----- Extracted data -----

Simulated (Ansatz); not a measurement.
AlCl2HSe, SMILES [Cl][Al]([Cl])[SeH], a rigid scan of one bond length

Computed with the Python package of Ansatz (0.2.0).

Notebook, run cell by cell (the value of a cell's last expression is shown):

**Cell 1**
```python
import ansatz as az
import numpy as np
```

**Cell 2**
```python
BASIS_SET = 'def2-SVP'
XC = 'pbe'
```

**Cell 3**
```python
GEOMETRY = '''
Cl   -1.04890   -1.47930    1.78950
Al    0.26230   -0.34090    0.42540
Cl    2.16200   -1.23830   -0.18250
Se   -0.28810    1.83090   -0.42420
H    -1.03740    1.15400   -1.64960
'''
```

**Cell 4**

-----

▸ Activity
In full and without alteration, return the listing above.

▸ Answer space
Simulated (Ansatz); not a measurement.
AlCl2HSe, SMILES [Cl][Al]([Cl])[SeH], a rigid scan of one bond length

Computed with the Python package of Ansatz (0.2.0).

Notebook, run cell by cell (the value of a cell's last expression is shown):

**Cell 1**
```python
import ansatz as az
import numpy as np
```

**Cell 2**
```python
BASIS_SET = 'def2-SVP'
XC = 'pbe'
```

**Cell 3**
```python
GEOMETRY = '''
Cl   -1.04890   -1.47930    1.78950
Al    0.26230   -0.34090    0.42540
Cl    2.16200   -1.23830   -0.18250
Se   -0.28810    1.83090   -0.42420
H    -1.03740    1.15400   -1.64960
'''
```

**Cell 4**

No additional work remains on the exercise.